The full listing below is to be written out exactly.

☆ ☆ ☆ ☆

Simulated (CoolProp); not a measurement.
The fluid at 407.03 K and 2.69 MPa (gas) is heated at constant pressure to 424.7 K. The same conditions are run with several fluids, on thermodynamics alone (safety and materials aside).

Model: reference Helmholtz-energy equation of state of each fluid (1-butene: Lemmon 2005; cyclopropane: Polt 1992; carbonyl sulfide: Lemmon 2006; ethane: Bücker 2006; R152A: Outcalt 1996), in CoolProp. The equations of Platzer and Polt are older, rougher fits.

☆ ☆ ☆ ☆

▶ _Your response_
Simulated (CoolProp); not a measurement.
The fluid at 407.03 K and 2.69 MPa (gas) is heated at constant pressure to 424.7 K. The same conditions are run with several fluids, on thermodynamics alone (safety and materials aside).

Model: reference Helmholtz-energy equation of state of each fluid (1-butene: Lemmon 2005; cyclopropane: Polt 1992; carbonyl sulfide: Lemmon 2006; ethane: Bücker 2006; R152A: Outcalt 1996), in CoolProp. The equations of Platzer and Polt are older, rougher fits.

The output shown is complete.